> Brief
Every entry that follows should be written out again exactly.

> Given records
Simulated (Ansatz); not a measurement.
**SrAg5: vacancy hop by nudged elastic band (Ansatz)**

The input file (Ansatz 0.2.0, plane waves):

> Exercise solution
Simulated (Ansatz); not a measurement.
**SrAg5: vacancy hop by nudged elastic band (Ansatz)**

The input file (Ansatz 0.2.0, plane waves):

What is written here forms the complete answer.